THE DATA:
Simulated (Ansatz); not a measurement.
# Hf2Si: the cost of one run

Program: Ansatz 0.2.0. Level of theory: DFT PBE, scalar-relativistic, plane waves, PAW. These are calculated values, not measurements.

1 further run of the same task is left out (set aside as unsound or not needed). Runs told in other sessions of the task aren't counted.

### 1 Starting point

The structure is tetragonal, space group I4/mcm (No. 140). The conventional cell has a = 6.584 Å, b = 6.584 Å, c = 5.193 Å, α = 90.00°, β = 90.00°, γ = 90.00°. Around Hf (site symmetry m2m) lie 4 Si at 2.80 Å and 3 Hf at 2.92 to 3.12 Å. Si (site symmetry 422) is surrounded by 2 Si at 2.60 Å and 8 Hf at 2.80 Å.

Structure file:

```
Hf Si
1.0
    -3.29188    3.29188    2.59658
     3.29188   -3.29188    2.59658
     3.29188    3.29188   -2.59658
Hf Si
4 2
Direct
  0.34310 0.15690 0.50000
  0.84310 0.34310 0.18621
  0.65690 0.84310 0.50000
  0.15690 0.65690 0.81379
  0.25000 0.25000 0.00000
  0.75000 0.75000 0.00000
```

ACTIVITY: Each line from the top of the material above through the line with "### 1 Starting point" must be echoed exactly, and no other line.

RESULT:
Simulated (Ansatz); not a measurement.
# Hf2Si: the cost of one run

Program: Ansatz 0.2.0. Level of theory: DFT PBE, scalar-relativistic, plane waves, PAW. These are calculated values, not measurements.

1 further run of the same task is left out (set aside as unsound or not needed). Runs told in other sessions of the task aren't counted.

### 1 Starting point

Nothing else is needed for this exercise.